§ **Recorded data**:
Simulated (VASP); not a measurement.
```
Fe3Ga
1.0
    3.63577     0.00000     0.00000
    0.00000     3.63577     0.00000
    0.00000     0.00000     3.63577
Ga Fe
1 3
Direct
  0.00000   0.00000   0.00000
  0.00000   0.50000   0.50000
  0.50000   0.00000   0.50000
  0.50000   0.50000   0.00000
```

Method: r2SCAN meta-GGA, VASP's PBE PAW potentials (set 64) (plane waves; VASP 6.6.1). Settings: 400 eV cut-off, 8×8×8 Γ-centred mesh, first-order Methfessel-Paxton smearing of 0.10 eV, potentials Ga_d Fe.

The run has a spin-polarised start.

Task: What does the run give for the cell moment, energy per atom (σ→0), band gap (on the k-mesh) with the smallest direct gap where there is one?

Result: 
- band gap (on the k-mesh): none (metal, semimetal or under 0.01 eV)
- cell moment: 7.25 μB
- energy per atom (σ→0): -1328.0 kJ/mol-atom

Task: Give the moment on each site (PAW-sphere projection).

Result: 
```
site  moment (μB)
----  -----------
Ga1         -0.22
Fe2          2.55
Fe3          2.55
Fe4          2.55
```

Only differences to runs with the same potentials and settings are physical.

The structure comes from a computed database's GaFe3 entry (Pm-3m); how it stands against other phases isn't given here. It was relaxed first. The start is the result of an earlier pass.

§ **Task item**:
Up to and including the line with "Only differences to", print every line of the records from the start.

§ **Task answer**:
Simulated (VASP); not a measurement.
```
Fe3Ga
1.0
    3.63577     0.00000     0.00000
    0.00000     3.63577     0.00000
    0.00000     0.00000     3.63577
Ga Fe
1 3
Direct
  0.00000   0.00000   0.00000
  0.00000   0.50000   0.50000
  0.50000   0.00000   0.50000
  0.50000   0.50000   0.00000
```

Method: r2SCAN meta-GGA, VASP's PBE PAW potentials (set 64) (plane waves; VASP 6.6.1). Settings: 400 eV cut-off, 8×8×8 Γ-centred mesh, first-order Methfessel-Paxton smearing of 0.10 eV, potentials Ga_d Fe.

The run has a spin-polarised start.

Task: What does the run give for the cell moment, energy per atom (σ→0), band gap (on the k-mesh) with the smallest direct gap where there is one?

Result: 
- band gap (on the k-mesh): none (metal, semimetal or under 0.01 eV)
- cell moment: 7.25 μB
- energy per atom (σ→0): -1328.0 kJ/mol-atom

Task: Give the moment on each site (PAW-sphere projection).

Result: 
```
site  moment (μB)
----  -----------
Ga1         -0.22
Fe2          2.55
Fe3          2.55
Fe4          2.55
```

Only differences to runs with the same potentials and settings are physical.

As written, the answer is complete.